Brief ▸ Please restate the data that follows, leaving every word in place.

[Opening Dataset entries section]

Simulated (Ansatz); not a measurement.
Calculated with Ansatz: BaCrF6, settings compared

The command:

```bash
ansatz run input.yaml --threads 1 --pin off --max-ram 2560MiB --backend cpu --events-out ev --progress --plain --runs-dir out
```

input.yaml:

[Closing Dataset entries section]

Exercise response ▸
Simulated (Ansatz); not a measurement.
Calculated with Ansatz: BaCrF6, settings compared

The command:

```bash
ansatz run input.yaml --threads 1 --pin off --max-ram 2560MiB --backend cpu --events-out ev --progress --plain --runs-dir out
```

input.yaml:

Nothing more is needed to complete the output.